Entries provided:
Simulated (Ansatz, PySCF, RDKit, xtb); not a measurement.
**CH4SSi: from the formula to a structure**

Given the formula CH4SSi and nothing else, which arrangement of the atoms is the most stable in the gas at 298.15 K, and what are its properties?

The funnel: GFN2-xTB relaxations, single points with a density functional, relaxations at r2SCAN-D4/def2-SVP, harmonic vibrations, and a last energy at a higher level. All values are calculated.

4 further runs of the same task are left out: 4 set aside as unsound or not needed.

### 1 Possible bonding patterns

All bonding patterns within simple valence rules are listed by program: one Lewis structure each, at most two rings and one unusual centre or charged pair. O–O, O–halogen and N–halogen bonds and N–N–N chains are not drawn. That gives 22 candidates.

Work request:
Starting with the first line, give back the whole listing exactly.

Written response:
Simulated (Ansatz, PySCF, RDKit, xtb); not a measurement.
**CH4SSi: from the formula to a structure**

Given the formula CH4SSi and nothing else, which arrangement of the atoms is the most stable in the gas at 298.15 K, and what are its properties?

The funnel: GFN2-xTB relaxations, single points with a density functional, relaxations at r2SCAN-D4/def2-SVP, harmonic vibrations, and a last energy at a higher level. All values are calculated.

4 further runs of the same task are left out: 4 set aside as unsound or not needed.

### 1 Possible bonding patterns

All bonding patterns within simple valence rules are listed by program: one Lewis structure each, at most two rings and one unusual centre or charged pair. O–O, O–halogen and N–halogen bonds and N–N–N chains are not drawn. That gives 22 candidates.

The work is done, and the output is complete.